** EXTRACTED RECORDS follows **

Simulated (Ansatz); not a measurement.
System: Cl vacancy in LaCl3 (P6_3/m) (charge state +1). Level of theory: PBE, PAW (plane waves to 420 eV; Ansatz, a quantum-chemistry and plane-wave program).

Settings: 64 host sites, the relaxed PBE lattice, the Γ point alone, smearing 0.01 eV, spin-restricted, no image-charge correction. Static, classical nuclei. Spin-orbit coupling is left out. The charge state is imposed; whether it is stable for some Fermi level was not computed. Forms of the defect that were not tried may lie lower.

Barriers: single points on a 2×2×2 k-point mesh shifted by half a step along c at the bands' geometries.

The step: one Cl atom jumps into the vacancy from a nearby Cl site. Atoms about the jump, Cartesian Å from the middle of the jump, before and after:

** End of EXTRACTED RECORDS **

▸ EXERCISE: Print each entry precisely. Include every line.

▸ WRITTEN SOLUTION:
Simulated (Ansatz); not a measurement.
System: Cl vacancy in LaCl3 (P6_3/m) (charge state +1). Level of theory: PBE, PAW (plane waves to 420 eV; Ansatz, a quantum-chemistry and plane-wave program).

Settings: 64 host sites, the relaxed PBE lattice, the Γ point alone, smearing 0.01 eV, spin-restricted, no image-charge correction. Static, classical nuclei. Spin-orbit coupling is left out. The charge state is imposed; whether it is stable for some Fermi level was not computed. Forms of the defect that were not tried may lie lower.

Barriers: single points on a 2×2×2 k-point mesh shifted by half a step along c at the bands' geometries.

The step: one Cl atom jumps into the vacancy from a nearby Cl site. Atoms about the jump, Cartesian Å from the middle of the jump, before and after:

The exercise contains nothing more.